▶ RECORDED INFORMATION
━━━━━━━━━━
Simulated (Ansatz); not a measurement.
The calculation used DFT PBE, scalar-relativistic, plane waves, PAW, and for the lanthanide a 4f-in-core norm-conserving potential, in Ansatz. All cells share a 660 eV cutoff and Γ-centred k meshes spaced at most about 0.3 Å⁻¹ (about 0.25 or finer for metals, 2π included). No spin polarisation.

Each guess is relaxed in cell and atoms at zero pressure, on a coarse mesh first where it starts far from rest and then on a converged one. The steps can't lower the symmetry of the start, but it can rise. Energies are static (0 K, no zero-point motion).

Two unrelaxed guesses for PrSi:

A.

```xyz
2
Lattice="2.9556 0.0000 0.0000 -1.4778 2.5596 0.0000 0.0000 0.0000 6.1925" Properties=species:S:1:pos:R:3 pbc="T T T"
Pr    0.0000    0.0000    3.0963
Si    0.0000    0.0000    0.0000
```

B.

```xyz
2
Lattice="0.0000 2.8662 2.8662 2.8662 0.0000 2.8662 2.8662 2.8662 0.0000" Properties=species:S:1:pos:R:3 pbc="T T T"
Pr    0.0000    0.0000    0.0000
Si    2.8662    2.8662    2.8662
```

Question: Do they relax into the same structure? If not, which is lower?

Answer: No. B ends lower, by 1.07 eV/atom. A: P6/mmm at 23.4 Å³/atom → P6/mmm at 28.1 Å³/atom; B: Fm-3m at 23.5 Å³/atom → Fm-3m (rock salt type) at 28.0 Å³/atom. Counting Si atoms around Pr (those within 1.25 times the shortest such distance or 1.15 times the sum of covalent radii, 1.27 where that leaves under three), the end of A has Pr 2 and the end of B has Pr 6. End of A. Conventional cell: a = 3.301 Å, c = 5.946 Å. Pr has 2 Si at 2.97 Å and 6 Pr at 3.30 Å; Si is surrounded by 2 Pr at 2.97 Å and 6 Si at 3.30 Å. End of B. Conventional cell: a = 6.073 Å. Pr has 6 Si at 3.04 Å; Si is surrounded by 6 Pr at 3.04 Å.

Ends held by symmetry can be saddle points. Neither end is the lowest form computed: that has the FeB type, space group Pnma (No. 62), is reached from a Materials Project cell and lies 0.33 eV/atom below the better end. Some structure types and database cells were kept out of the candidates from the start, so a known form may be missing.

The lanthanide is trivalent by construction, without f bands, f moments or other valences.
━━━━━━━━━━

▶ BRIEF
Would you print exactly the lines from the first line of the entries above through the line that has "Ends held by", both included, and stop there?

▶ TASK RESPONSE
Simulated (Ansatz); not a measurement.
The calculation used DFT PBE, scalar-relativistic, plane waves, PAW, and for the lanthanide a 4f-in-core norm-conserving potential, in Ansatz. All cells share a 660 eV cutoff and Γ-centred k meshes spaced at most about 0.3 Å⁻¹ (about 0.25 or finer for metals, 2π included). No spin polarisation.

Each guess is relaxed in cell and atoms at zero pressure, on a coarse mesh first where it starts far from rest and then on a converged one. The steps can't lower the symmetry of the start, but it can rise. Energies are static (0 K, no zero-point motion).

Two unrelaxed guesses for PrSi:

A.

```xyz
2
Lattice="2.9556 0.0000 0.0000 -1.4778 2.5596 0.0000 0.0000 0.0000 6.1925" Properties=species:S:1:pos:R:3 pbc="T T T"
Pr    0.0000    0.0000    3.0963
Si    0.0000    0.0000    0.0000
```

B.

```xyz
2
Lattice="0.0000 2.8662 2.8662 2.8662 0.0000 2.8662 2.8662 2.8662 0.0000" Properties=species:S:1:pos:R:3 pbc="T T T"
Pr    0.0000    0.0000    0.0000
Si    2.8662    2.8662    2.8662
```

Question: Do they relax into the same structure? If not, which is lower?

Answer: No. B ends lower, by 1.07 eV/atom. A: P6/mmm at 23.4 Å³/atom → P6/mmm at 28.1 Å³/atom; B: Fm-3m at 23.5 Å³/atom → Fm-3m (rock salt type) at 28.0 Å³/atom. Counting Si atoms around Pr (those within 1.25 times the shortest such distance or 1.15 times the sum of covalent radii, 1.27 where that leaves under three), the end of A has Pr 2 and the end of B has Pr 6. End of A. Conventional cell: a = 3.301 Å, c = 5.946 Å. Pr has 2 Si at 2.97 Å and 6 Pr at 3.30 Å; Si is surrounded by 2 Pr at 2.97 Å and 6 Si at 3.30 Å. End of B. Conventional cell: a = 6.073 Å. Pr has 6 Si at 3.04 Å; Si is surrounded by 6 Pr at 3.04 Å.

Ends held by symmetry can be saddle points. Neither end is the lowest form computed: that has the FeB type, space group Pnma (No. 62), is reached from a Materials Project cell and lies 0.33 eV/atom below the better end. Some structure types and database cells were kept out of the candidates from the start, so a known form may be missing.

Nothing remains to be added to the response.